# [Work request]
Transcribe everything in the records, dropping and changing nothing.

# [Data section]
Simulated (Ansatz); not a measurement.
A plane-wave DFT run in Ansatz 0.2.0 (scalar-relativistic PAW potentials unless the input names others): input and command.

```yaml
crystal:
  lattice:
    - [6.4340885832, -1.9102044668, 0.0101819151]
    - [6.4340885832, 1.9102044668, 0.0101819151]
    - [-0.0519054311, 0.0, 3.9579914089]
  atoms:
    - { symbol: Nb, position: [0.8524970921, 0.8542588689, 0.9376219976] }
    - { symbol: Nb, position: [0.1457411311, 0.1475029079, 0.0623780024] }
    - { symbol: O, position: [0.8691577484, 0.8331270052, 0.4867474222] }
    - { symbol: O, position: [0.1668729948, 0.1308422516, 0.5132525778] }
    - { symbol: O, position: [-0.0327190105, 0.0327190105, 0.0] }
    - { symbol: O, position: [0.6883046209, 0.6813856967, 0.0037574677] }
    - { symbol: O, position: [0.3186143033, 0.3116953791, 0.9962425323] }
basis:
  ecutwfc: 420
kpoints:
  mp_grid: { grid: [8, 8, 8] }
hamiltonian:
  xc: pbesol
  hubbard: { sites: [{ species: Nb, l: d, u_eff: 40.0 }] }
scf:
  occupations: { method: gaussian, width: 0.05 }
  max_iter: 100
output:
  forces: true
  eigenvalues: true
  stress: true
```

# [Exercise answer]
Simulated (Ansatz); not a measurement.
A plane-wave DFT run in Ansatz 0.2.0 (scalar-relativistic PAW potentials unless the input names others): input and command.

```yaml
crystal:
  lattice:
    - [6.4340885832, -1.9102044668, 0.0101819151]
    - [6.4340885832, 1.9102044668, 0.0101819151]
    - [-0.0519054311, 0.0, 3.9579914089]
  atoms:
    - { symbol: Nb, position: [0.8524970921, 0.8542588689, 0.9376219976] }
    - { symbol: Nb, position: [0.1457411311, 0.1475029079, 0.0623780024] }
    - { symbol: O, position: [0.8691577484, 0.8331270052, 0.4867474222] }
    - { symbol: O, position: [0.1668729948, 0.1308422516, 0.5132525778] }
    - { symbol: O, position: [-0.0327190105, 0.0327190105, 0.0] }
    - { symbol: O, position: [0.6883046209, 0.6813856967, 0.0037574677] }
    - { symbol: O, position: [0.3186143033, 0.3116953791, 0.9962425323] }
basis:
  ecutwfc: 420
kpoints:
  mp_grid: { grid: [8, 8, 8] }
hamiltonian:
  xc: pbesol
  hubbard: { sites: [{ species: Nb, l: d, u_eff: 40.0 }] }
scf:
  occupations: { method: gaussian, width: 0.05 }
  max_iter: 100
output:
  forces: true
  eigenvalues: true
  stress: true
```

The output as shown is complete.